#### [WORK INSTRUCTION]
Keep to one stretch of the data below, the lines from the one with "The sticks are" up to and including the one with "gives this pattern?**", and return that stretch exactly.

#### [INFORMATION GIVEN]
· · · · ·
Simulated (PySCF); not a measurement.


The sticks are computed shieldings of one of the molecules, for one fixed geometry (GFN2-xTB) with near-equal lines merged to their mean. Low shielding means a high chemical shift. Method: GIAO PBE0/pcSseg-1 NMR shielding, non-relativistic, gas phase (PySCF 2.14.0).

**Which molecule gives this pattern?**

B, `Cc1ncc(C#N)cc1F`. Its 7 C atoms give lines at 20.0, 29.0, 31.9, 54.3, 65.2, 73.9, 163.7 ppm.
· · · · ·

#### [RESPONSE AREA]
The sticks are computed shieldings of one of the molecules, for one fixed geometry (GFN2-xTB) with near-equal lines merged to their mean. Low shielding means a high chemical shift. Method: GIAO PBE0/pcSseg-1 NMR shielding, non-relativistic, gas phase (PySCF 2.14.0).

**Which molecule gives this pattern?**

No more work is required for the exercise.